* **Task item**: Transcribe each entry so that it matches the original exactly.

##### Data section

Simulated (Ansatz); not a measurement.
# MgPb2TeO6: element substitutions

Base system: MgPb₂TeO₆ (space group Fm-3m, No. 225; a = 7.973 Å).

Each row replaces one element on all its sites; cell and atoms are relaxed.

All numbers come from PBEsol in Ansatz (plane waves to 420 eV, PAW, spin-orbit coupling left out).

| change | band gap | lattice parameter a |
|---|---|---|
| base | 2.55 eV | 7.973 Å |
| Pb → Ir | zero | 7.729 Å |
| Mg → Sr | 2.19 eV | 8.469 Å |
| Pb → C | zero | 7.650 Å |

##########

* **Worked solution**:
Simulated (Ansatz); not a measurement.
# MgPb2TeO6: element substitutions

Base system: MgPb₂TeO₆ (space group Fm-3m, No. 225; a = 7.973 Å).

Each row replaces one element on all its sites; cell and atoms are relaxed.

All numbers come from PBEsol in Ansatz (plane waves to 420 eV, PAW, spin-orbit coupling left out).

| change | band gap | lattice parameter a |
|---|---|---|
| base | 2.55 eV | 7.973 Å |
| Pb → Ir | zero | 7.729 Å |
| Mg → Sr | 2.19 eV | 8.469 Å |
| Pb → C | zero | 7.650 Å |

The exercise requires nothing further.